>>>

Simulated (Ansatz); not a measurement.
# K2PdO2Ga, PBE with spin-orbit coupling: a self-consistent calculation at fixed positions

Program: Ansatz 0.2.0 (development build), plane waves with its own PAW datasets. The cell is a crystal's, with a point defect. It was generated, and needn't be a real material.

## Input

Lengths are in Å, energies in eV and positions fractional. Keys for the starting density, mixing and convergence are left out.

<<<

*Work instruction*:
Repeat all the lines above verbatim.

*Exercise output*:
Simulated (Ansatz); not a measurement.
# K2PdO2Ga, PBE with spin-orbit coupling: a self-consistent calculation at fixed positions

Program: Ansatz 0.2.0 (development build), plane waves with its own PAW datasets. The cell is a crystal's, with a point defect. It was generated, and needn't be a real material.

## Input

Lengths are in Å, energies in eV and positions fractional. Keys for the starting density, mixing and convergence are left out.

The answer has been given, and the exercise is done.